Repeat only the lines running from the beginning of the material through the line that contains "The points scatter about a smooth fit, as".

--------------------------------------------------
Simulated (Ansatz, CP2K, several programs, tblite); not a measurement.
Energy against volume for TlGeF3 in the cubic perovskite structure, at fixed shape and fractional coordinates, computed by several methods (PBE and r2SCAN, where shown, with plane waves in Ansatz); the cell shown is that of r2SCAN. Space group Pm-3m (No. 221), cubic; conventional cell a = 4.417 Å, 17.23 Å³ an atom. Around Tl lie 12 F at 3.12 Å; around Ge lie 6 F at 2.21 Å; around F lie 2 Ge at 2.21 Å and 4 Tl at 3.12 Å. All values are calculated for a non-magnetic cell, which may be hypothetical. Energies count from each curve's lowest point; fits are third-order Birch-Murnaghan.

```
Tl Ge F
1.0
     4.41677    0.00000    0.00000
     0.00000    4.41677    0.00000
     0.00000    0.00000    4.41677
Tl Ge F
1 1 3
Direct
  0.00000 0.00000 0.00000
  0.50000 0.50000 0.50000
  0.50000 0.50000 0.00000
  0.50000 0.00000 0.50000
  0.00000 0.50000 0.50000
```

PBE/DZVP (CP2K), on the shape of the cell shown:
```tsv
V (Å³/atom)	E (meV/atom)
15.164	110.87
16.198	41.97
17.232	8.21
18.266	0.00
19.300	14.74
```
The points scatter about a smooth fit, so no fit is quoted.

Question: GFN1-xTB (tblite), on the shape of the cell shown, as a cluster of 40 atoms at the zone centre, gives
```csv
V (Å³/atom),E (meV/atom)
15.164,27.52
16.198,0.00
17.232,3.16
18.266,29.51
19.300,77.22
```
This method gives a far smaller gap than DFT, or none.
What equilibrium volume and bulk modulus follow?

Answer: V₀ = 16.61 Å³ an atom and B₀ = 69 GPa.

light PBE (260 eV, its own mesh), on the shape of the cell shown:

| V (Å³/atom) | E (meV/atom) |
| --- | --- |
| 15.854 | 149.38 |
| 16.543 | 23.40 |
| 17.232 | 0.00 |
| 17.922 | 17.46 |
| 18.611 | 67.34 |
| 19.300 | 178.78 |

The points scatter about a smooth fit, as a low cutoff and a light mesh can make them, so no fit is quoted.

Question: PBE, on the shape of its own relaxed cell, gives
--------------------------------------------------

Task output:
Simulated (Ansatz, CP2K, several programs, tblite); not a measurement.
Energy against volume for TlGeF3 in the cubic perovskite structure, at fixed shape and fractional coordinates, computed by several methods (PBE and r2SCAN, where shown, with plane waves in Ansatz); the cell shown is that of r2SCAN. Space group Pm-3m (No. 221), cubic; conventional cell a = 4.417 Å, 17.23 Å³ an atom. Around Tl lie 12 F at 3.12 Å; around Ge lie 6 F at 2.21 Å; around F lie 2 Ge at 2.21 Å and 4 Tl at 3.12 Å. All values are calculated for a non-magnetic cell, which may be hypothetical. Energies count from each curve's lowest point; fits are third-order Birch-Murnaghan.

```
Tl Ge F
1.0
     4.41677    0.00000    0.00000
     0.00000    4.41677    0.00000
     0.00000    0.00000    4.41677
Tl Ge F
1 1 3
Direct
  0.00000 0.00000 0.00000
  0.50000 0.50000 0.50000
  0.50000 0.50000 0.00000
  0.50000 0.00000 0.50000
  0.00000 0.50000 0.50000
```

PBE/DZVP (CP2K), on the shape of the cell shown:
```tsv
V (Å³/atom)	E (meV/atom)
15.164	110.87
16.198	41.97
17.232	8.21
18.266	0.00
19.300	14.74
```
The points scatter about a smooth fit, so no fit is quoted.

Question: GFN1-xTB (tblite), on the shape of the cell shown, as a cluster of 40 atoms at the zone centre, gives
```csv
V (Å³/atom),E (meV/atom)
15.164,27.52
16.198,0.00
17.232,3.16
18.266,29.51
19.300,77.22
```
This method gives a far smaller gap than DFT, or none.
What equilibrium volume and bulk modulus follow?

Answer: V₀ = 16.61 Å³ an atom and B₀ = 69 GPa.

light PBE (260 eV, its own mesh), on the shape of the cell shown:

| V (Å³/atom) | E (meV/atom) |
| --- | --- |
| 15.854 | 149.38 |
| 16.543 | 23.40 |
| 17.232 | 0.00 |
| 17.922 | 17.46 |
| 18.611 | 67.34 |
| 19.300 | 178.78 |

The points scatter about a smooth fit, as a low cutoff and a light mesh can make them, so no fit is quoted.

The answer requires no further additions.